WORK ORDER: For every line below, set down an identical copy.

DATA LISTING:
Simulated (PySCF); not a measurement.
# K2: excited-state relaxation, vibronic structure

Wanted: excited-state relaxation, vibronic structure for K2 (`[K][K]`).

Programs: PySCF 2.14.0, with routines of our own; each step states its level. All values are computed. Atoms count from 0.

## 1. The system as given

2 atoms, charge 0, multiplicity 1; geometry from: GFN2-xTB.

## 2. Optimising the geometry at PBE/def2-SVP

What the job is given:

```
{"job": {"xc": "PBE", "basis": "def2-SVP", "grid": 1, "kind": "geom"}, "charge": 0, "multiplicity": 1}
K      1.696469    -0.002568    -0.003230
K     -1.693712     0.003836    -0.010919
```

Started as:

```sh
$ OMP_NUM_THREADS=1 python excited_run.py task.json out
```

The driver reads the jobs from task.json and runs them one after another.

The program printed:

ANSWER BOX:
Simulated (PySCF); not a measurement.
# K2: excited-state relaxation, vibronic structure

Wanted: excited-state relaxation, vibronic structure for K2 (`[K][K]`).

Programs: PySCF 2.14.0, with routines of our own; each step states its level. All values are computed. Atoms count from 0.

## 1. The system as given

2 atoms, charge 0, multiplicity 1; geometry from: GFN2-xTB.

## 2. Optimising the geometry at PBE/def2-SVP

What the job is given:

```
{"job": {"xc": "PBE", "basis": "def2-SVP", "grid": 1, "kind": "geom"}, "charge": 0, "multiplicity": 1}
K      1.696469    -0.002568    -0.003230
K     -1.693712     0.003836    -0.010919
```

Started as:

```sh
$ OMP_NUM_THREADS=1 python excited_run.py task.json out
```

The driver reads the jobs from task.json and runs them one after another.

The program printed:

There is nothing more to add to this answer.